Segment Start: DATASET ENTRIES
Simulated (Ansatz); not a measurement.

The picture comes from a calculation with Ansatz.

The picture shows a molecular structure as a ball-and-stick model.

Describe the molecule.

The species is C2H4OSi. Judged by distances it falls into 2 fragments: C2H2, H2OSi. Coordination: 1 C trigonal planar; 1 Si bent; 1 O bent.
Segment End: DATASET ENTRIES

**WORK REQUEST**
Your response must consist of all the records, retyped exactly.

**EXERCISE SOLUTION**
Simulated (Ansatz); not a measurement.

The picture comes from a calculation with Ansatz.

The picture shows a molecular structure as a ball-and-stick model.

Describe the molecule.

The species is C2H4OSi. Judged by distances it falls into 2 fragments: C2H2, H2OSi. Coordination: 1 C trigonal planar; 1 Si bent; 1 O bent.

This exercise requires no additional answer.